*** Opening Dataset excerpts ***

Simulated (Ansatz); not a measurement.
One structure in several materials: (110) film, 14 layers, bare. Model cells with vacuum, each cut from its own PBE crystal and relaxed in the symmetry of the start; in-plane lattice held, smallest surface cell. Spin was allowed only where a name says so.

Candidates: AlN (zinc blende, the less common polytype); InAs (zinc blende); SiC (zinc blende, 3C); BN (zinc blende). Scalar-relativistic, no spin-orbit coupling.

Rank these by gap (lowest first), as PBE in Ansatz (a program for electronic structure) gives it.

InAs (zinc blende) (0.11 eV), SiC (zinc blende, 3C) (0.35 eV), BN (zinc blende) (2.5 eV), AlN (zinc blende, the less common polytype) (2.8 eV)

*** Closing Dataset excerpts ***

# Work item
Quote exactly the lines running from the start of the listing above through the line where "Rank these by" is found, and output no other lines.

# Your response
Simulated (Ansatz); not a measurement.
One structure in several materials: (110) film, 14 layers, bare. Model cells with vacuum, each cut from its own PBE crystal and relaxed in the symmetry of the start; in-plane lattice held, smallest surface cell. Spin was allowed only where a name says so.

Candidates: AlN (zinc blende, the less common polytype); InAs (zinc blende); SiC (zinc blende, 3C); BN (zinc blende). Scalar-relativistic, no spin-orbit coupling.

Rank these by gap (lowest first), as PBE in Ansatz (a program for electronic structure) gives it.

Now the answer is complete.